++++

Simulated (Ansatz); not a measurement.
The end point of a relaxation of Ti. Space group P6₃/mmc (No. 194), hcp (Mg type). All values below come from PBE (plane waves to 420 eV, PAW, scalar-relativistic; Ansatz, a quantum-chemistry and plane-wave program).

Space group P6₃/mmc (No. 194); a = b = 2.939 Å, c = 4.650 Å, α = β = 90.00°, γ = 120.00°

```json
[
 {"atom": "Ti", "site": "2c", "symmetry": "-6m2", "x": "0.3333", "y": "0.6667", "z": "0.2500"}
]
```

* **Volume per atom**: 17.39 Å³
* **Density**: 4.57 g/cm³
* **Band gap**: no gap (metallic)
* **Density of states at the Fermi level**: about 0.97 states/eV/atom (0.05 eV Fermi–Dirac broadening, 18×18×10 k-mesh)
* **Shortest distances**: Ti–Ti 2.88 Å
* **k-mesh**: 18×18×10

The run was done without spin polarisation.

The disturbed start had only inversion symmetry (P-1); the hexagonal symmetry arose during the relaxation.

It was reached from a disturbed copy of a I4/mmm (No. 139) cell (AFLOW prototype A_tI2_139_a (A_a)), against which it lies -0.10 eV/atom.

++++

WORK ITEM =>
Word for word, restate the entries from the first line to the line that has "The disturbed start", both included, and nothing else.

TASK SOLUTION =>
Simulated (Ansatz); not a measurement.
The end point of a relaxation of Ti. Space group P6₃/mmc (No. 194), hcp (Mg type). All values below come from PBE (plane waves to 420 eV, PAW, scalar-relativistic; Ansatz, a quantum-chemistry and plane-wave program).

Space group P6₃/mmc (No. 194); a = b = 2.939 Å, c = 4.650 Å, α = β = 90.00°, γ = 120.00°

```json
[
 {"atom": "Ti", "site": "2c", "symmetry": "-6m2", "x": "0.3333", "y": "0.6667", "z": "0.2500"}
]
```

* **Volume per atom**: 17.39 Å³
* **Density**: 4.57 g/cm³
* **Band gap**: no gap (metallic)
* **Density of states at the Fermi level**: about 0.97 states/eV/atom (0.05 eV Fermi–Dirac broadening, 18×18×10 k-mesh)
* **Shortest distances**: Ti–Ti 2.88 Å
* **k-mesh**: 18×18×10

The run was done without spin polarisation.

The disturbed start had only inversion symmetry (P-1); the hexagonal symmetry arose during the relaxation.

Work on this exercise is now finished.